Exactly and in full, give the records again.

■ DATASET
=== Section Start ===

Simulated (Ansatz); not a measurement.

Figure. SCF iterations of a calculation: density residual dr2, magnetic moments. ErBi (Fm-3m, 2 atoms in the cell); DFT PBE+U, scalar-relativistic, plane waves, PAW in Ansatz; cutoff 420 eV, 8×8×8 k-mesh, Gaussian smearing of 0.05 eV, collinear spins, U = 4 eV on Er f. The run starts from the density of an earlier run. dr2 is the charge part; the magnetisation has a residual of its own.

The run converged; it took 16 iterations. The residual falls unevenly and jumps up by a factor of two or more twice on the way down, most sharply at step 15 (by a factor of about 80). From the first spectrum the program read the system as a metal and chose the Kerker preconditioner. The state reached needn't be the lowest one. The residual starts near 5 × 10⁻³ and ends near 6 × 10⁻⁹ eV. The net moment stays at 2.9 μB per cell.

=== Section End ===

■ EXERCISE OUTPUT
Simulated (Ansatz); not a measurement.

Figure. SCF iterations of a calculation: density residual dr2, magnetic moments. ErBi (Fm-3m, 2 atoms in the cell); DFT PBE+U, scalar-relativistic, plane waves, PAW in Ansatz; cutoff 420 eV, 8×8×8 k-mesh, Gaussian smearing of 0.05 eV, collinear spins, U = 4 eV on Er f. The run starts from the density of an earlier run. dr2 is the charge part; the magnetisation has a residual of its own.

The run converged; it took 16 iterations. The residual falls unevenly and jumps up by a factor of two or more twice on the way down, most sharply at step 15 (by a factor of about 80). From the first spectrum the program read the system as a metal and chose the Kerker preconditioner. The state reached needn't be the lowest one. The residual starts near 5 × 10⁻³ and ends near 6 × 10⁻⁹ eV. The net moment stays at 2.9 μB per cell.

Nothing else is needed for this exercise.